**The data**
· · · ·

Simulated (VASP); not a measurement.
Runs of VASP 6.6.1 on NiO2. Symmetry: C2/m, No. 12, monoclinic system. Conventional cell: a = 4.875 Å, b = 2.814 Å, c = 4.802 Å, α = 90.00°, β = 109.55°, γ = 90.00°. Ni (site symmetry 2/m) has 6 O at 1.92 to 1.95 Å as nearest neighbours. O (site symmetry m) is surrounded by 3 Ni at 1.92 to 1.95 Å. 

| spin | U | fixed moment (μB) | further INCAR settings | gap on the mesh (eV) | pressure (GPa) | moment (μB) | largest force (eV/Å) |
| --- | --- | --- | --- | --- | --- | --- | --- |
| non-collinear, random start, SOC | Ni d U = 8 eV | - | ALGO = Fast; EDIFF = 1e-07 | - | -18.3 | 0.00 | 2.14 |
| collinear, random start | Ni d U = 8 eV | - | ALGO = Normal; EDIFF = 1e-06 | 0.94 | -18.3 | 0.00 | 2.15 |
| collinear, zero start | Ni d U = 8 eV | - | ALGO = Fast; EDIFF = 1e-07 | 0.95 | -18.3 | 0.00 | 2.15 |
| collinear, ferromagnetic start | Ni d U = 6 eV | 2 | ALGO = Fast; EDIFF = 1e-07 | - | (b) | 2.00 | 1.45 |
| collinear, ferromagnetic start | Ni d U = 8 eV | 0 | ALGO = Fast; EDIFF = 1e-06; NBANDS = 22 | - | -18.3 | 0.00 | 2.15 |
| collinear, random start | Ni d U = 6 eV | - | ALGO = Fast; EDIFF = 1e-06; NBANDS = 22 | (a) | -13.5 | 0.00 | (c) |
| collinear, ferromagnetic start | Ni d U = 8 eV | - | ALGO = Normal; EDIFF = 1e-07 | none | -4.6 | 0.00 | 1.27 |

· · · ·

**Activity**
In the answer, the lines from the first line of the data above through the line containing "Runs of VASP" must appear exactly as written, with nothing else.

**Answer area**
Simulated (VASP); not a measurement.
Runs of VASP 6.6.1 on NiO2. Symmetry: C2/m, No. 12, monoclinic system. Conventional cell: a = 4.875 Å, b = 2.814 Å, c = 4.802 Å, α = 90.00°, β = 109.55°, γ = 90.00°. Ni (site symmetry 2/m) has 6 O at 1.92 to 1.95 Å as nearest neighbours. O (site symmetry m) is surrounded by 3 Ni at 1.92 to 1.95 Å. 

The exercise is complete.